####

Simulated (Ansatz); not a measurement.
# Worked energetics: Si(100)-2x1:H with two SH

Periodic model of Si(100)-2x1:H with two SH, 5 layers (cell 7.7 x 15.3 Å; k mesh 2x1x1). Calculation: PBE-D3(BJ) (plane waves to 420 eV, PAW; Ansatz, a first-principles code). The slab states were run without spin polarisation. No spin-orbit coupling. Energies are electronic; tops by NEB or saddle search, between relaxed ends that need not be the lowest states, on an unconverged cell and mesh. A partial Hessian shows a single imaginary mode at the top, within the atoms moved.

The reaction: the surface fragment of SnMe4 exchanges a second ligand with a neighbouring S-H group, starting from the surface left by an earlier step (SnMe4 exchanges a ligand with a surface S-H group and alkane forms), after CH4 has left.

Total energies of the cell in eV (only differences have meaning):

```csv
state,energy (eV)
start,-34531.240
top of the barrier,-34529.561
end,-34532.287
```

####

ACTION ITEM: In your answer, print every entry exactly as it appears.

EXERCISE OUTPUT:
Simulated (Ansatz); not a measurement.
# Worked energetics: Si(100)-2x1:H with two SH

Periodic model of Si(100)-2x1:H with two SH, 5 layers (cell 7.7 x 15.3 Å; k mesh 2x1x1). Calculation: PBE-D3(BJ) (plane waves to 420 eV, PAW; Ansatz, a first-principles code). The slab states were run without spin polarisation. No spin-orbit coupling. Energies are electronic; tops by NEB or saddle search, between relaxed ends that need not be the lowest states, on an unconverged cell and mesh. A partial Hessian shows a single imaginary mode at the top, within the atoms moved.

The reaction: the surface fragment of SnMe4 exchanges a second ligand with a neighbouring S-H group, starting from the surface left by an earlier step (SnMe4 exchanges a ligand with a surface S-H group and alkane forms), after CH4 has left.

Total energies of the cell in eV (only differences have meaning):

```csv
state,energy (eV)
start,-34531.240
top of the barrier,-34529.561
end,-34532.287
```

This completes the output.